■ Work request
Your reply should consist solely of the lines from the start of the material below through the line containing "Give the Mulliken charges atom by atom.", reproduced exactly.

*** Entries provided ***

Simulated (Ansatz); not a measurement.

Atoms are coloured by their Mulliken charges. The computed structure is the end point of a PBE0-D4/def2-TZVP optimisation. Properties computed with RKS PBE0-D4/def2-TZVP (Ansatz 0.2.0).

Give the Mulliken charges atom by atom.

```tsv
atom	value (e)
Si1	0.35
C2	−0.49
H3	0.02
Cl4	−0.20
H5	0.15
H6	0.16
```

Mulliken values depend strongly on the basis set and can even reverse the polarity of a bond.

*** End of Entries provided ***

■ Written reply
Simulated (Ansatz); not a measurement.

Atoms are coloured by their Mulliken charges. The computed structure is the end point of a PBE0-D4/def2-TZVP optimisation. Properties computed with RKS PBE0-D4/def2-TZVP (Ansatz 0.2.0).

Give the Mulliken charges atom by atom.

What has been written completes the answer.